SOURCE INFORMATION Start Marker
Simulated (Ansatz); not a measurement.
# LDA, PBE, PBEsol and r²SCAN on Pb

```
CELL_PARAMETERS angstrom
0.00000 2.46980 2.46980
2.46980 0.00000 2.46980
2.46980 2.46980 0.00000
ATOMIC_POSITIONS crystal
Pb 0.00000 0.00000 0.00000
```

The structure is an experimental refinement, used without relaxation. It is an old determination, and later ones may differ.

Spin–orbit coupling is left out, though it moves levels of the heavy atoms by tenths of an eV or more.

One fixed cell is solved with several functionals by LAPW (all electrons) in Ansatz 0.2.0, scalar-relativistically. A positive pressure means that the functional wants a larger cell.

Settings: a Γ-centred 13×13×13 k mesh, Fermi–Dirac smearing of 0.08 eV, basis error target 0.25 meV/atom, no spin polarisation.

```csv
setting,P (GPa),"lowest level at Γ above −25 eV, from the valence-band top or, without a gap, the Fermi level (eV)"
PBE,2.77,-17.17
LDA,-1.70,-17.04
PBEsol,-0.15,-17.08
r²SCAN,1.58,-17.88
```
SOURCE INFORMATION End Marker

**ASSIGNMENT:** Begin with the first line of the records and reproduce each line as is, ending with the line that holds "Spin–orbit coupling is".

**WRITTEN RESPONSE:**
Simulated (Ansatz); not a measurement.
# LDA, PBE, PBEsol and r²SCAN on Pb

```
CELL_PARAMETERS angstrom
0.00000 2.46980 2.46980
2.46980 0.00000 2.46980
2.46980 2.46980 0.00000
ATOMIC_POSITIONS crystal
Pb 0.00000 0.00000 0.00000
```

The structure is an experimental refinement, used without relaxation. It is an old determination, and later ones may differ.

Spin–orbit coupling is left out, though it moves levels of the heavy atoms by tenths of an eV or more.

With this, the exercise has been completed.